____________________

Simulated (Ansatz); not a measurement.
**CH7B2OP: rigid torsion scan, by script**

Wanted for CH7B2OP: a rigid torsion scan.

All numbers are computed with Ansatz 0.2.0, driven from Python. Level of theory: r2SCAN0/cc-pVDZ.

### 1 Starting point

____________________

Each of the entries must be set down again exactly.

Simulated (Ansatz); not a measurement.
**CH7B2OP: rigid torsion scan, by script**

Wanted for CH7B2OP: a rigid torsion scan.

All numbers are computed with Ansatz 0.2.0, driven from Python. Level of theory: r2SCAN0/cc-pVDZ.

### 1 Starting point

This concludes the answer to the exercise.